▸ BRIEF
Copy each line of the listing below exactly.

▸ PROVIDED MATERIAL
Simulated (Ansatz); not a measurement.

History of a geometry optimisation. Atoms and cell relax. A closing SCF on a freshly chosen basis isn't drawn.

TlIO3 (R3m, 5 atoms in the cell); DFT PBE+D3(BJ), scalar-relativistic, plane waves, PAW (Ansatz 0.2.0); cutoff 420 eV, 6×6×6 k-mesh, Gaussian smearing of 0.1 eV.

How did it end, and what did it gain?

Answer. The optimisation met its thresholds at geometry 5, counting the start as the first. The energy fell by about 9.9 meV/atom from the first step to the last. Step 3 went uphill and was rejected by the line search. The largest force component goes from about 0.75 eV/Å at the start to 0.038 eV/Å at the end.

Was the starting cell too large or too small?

▸ TASK ANSWER
Simulated (Ansatz); not a measurement.

History of a geometry optimisation. Atoms and cell relax. A closing SCF on a freshly chosen basis isn't drawn.

TlIO3 (R3m, 5 atoms in the cell); DFT PBE+D3(BJ), scalar-relativistic, plane waves, PAW (Ansatz 0.2.0); cutoff 420 eV, 6×6×6 k-mesh, Gaussian smearing of 0.1 eV.

How did it end, and what did it gain?

Answer. The optimisation met its thresholds at geometry 5, counting the start as the first. The energy fell by about 9.9 meV/atom from the first step to the last. Step 3 went uphill and was rejected by the line search. The largest force component goes from about 0.75 eV/Å at the start to 0.038 eV/Å at the end.

Was the starting cell too large or too small?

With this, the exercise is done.